Supplied material:
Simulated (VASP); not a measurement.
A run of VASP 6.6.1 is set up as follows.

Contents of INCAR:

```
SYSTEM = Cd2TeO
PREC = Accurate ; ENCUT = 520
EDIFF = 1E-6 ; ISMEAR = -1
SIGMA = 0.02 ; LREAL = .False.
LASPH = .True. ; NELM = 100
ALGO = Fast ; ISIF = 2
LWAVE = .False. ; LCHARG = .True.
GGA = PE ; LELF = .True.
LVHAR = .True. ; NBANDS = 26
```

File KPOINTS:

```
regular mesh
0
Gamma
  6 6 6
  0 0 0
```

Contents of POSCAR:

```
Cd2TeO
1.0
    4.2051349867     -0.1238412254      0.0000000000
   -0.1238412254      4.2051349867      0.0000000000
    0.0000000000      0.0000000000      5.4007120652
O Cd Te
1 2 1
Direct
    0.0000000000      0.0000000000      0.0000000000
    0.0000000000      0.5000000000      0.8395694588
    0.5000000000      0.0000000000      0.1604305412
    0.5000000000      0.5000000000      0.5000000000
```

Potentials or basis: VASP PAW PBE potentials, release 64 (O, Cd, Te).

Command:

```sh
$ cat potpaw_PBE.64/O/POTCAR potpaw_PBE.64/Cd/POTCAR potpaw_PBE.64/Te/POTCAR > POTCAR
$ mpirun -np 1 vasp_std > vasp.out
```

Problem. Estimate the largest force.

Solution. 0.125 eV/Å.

Assignment: Please transcribe the records in full, keeping every word as it is.

Task result:
Simulated (VASP); not a measurement.
A run of VASP 6.6.1 is set up as follows.

Contents of INCAR:

```
SYSTEM = Cd2TeO
PREC = Accurate ; ENCUT = 520
EDIFF = 1E-6 ; ISMEAR = -1
SIGMA = 0.02 ; LREAL = .False.
LASPH = .True. ; NELM = 100
ALGO = Fast ; ISIF = 2
LWAVE = .False. ; LCHARG = .True.
GGA = PE ; LELF = .True.
LVHAR = .True. ; NBANDS = 26
```

File KPOINTS:

```
regular mesh
0
Gamma
  6 6 6
  0 0 0
```

Contents of POSCAR:

```
Cd2TeO
1.0
    4.2051349867     -0.1238412254      0.0000000000
   -0.1238412254      4.2051349867      0.0000000000
    0.0000000000      0.0000000000      5.4007120652
O Cd Te
1 2 1
Direct
    0.0000000000      0.0000000000      0.0000000000
    0.0000000000      0.5000000000      0.8395694588
    0.5000000000      0.0000000000      0.1604305412
    0.5000000000      0.5000000000      0.5000000000
```

Potentials or basis: VASP PAW PBE potentials, release 64 (O, Cd, Te).

Command:

```sh
$ cat potpaw_PBE.64/O/POTCAR potpaw_PBE.64/Cd/POTCAR potpaw_PBE.64/Te/POTCAR > POTCAR
$ mpirun -np 1 vasp_std > vasp.out
```

Problem. Estimate the largest force.

Solution. 0.125 eV/Å.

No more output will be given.